** Data for review **
++++

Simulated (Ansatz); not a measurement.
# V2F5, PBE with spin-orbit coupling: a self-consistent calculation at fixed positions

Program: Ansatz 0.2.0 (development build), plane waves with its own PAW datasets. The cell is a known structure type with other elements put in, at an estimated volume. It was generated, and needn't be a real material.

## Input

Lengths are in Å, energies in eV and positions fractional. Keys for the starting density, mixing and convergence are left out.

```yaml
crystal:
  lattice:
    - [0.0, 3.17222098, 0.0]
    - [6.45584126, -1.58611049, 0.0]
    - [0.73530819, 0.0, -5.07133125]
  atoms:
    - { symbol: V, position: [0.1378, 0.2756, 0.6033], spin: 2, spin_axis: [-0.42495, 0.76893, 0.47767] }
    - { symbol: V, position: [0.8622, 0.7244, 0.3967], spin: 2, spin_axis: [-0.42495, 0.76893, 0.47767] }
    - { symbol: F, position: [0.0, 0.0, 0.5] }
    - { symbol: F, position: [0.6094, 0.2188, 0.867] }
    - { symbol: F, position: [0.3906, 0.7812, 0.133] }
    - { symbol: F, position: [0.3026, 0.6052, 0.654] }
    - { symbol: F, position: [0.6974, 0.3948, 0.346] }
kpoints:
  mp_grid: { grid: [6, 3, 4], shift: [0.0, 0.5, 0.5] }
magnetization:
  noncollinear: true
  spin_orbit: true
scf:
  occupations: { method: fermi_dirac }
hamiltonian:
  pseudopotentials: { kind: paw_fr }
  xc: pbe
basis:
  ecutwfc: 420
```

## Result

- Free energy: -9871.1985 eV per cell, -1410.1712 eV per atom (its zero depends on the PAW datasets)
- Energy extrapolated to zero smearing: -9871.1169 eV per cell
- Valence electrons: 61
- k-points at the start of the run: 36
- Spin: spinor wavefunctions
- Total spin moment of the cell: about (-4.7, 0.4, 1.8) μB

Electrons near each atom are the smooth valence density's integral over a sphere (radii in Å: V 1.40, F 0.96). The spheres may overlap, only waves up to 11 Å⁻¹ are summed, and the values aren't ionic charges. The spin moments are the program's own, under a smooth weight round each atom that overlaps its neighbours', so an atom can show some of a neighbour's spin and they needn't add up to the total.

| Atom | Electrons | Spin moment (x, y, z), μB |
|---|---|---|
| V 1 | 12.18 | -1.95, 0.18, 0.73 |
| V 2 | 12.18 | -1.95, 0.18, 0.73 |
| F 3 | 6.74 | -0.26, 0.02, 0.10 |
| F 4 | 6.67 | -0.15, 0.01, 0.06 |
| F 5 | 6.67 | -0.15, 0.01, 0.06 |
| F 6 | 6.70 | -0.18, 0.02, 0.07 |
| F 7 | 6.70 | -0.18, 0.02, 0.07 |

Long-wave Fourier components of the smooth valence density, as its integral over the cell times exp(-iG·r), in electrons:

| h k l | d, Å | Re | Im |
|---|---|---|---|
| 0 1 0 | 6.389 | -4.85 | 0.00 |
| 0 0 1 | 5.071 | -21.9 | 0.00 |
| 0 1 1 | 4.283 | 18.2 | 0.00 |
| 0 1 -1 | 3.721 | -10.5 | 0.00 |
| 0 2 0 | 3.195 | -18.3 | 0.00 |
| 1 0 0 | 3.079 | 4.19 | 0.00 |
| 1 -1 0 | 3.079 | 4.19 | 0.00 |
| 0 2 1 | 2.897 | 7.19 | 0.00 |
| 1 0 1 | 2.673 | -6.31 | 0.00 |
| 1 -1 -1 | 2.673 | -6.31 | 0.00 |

++++

** Required action **
Give again, word for word, every line of the listing above from the one with "Program: Ansatz 0.2.0" to the one with "- Total spin", both inclusive, and nothing beyond them.

** Written response **
Program: Ansatz 0.2.0 (development build), plane waves with its own PAW datasets. The cell is a known structure type with other elements put in, at an estimated volume. It was generated, and needn't be a real material.

## Input

Lengths are in Å, energies in eV and positions fractional. Keys for the starting density, mixing and convergence are left out.

```yaml
crystal:
  lattice:
    - [0.0, 3.17222098, 0.0]
    - [6.45584126, -1.58611049, 0.0]
    - [0.73530819, 0.0, -5.07133125]
  atoms:
    - { symbol: V, position: [0.1378, 0.2756, 0.6033], spin: 2, spin_axis: [-0.42495, 0.76893, 0.47767] }
    - { symbol: V, position: [0.8622, 0.7244, 0.3967], spin: 2, spin_axis: [-0.42495, 0.76893, 0.47767] }
    - { symbol: F, position: [0.0, 0.0, 0.5] }
    - { symbol: F, position: [0.6094, 0.2188, 0.867] }
    - { symbol: F, position: [0.3906, 0.7812, 0.133] }
    - { symbol: F, position: [0.3026, 0.6052, 0.654] }
    - { symbol: F, position: [0.6974, 0.3948, 0.346] }
kpoints:
  mp_grid: { grid: [6, 3, 4], shift: [0.0, 0.5, 0.5] }
magnetization:
  noncollinear: true
  spin_orbit: true
scf:
  occupations: { method: fermi_dirac }
hamiltonian:
  pseudopotentials: { kind: paw_fr }
  xc: pbe
basis:
  ecutwfc: 420
```

## Result

- Free energy: -9871.1985 eV per cell, -1410.1712 eV per atom (its zero depends on the PAW datasets)
- Energy extrapolated to zero smearing: -9871.1169 eV per cell
- Valence electrons: 61
- k-points at the start of the run: 36
- Spin: spinor wavefunctions
- Total spin moment of the cell: about (-4.7, 0.4, 1.8) μB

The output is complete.